Start of Block

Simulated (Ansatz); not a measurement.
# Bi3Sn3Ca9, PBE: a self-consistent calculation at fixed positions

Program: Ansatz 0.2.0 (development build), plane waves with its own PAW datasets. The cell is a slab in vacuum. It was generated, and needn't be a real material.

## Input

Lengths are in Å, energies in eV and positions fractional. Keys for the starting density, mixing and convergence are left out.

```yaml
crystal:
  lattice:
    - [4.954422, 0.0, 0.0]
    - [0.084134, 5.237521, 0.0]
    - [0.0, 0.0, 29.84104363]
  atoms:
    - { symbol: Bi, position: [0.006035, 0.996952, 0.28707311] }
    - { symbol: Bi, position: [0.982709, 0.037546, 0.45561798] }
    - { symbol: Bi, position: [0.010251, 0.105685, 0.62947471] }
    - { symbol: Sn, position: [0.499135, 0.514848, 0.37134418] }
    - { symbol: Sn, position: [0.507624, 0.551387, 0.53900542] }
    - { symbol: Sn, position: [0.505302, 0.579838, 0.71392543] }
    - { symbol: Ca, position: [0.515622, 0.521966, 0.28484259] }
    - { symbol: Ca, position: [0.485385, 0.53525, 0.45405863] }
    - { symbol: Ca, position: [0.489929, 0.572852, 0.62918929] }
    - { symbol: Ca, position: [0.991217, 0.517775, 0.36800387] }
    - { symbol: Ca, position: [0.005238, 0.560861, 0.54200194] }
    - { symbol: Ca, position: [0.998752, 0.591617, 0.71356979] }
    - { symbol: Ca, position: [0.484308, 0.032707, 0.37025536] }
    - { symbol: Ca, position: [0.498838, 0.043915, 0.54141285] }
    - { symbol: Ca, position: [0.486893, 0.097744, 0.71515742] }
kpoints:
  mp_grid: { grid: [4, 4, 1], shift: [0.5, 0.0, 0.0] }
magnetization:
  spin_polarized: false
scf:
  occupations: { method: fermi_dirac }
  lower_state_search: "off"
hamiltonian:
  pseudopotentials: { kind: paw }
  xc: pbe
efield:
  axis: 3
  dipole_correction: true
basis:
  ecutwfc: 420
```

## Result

End of Block

| Action item |
Look above and repeat, character for character, the lines from the first one to the line with "Program: Ansatz 0.2.0", counting both.

| Written reply |
Simulated (Ansatz); not a measurement.
# Bi3Sn3Ca9, PBE: a self-consistent calculation at fixed positions

Program: Ansatz 0.2.0 (development build), plane waves with its own PAW datasets. The cell is a slab in vacuum. It was generated, and needn't be a real material.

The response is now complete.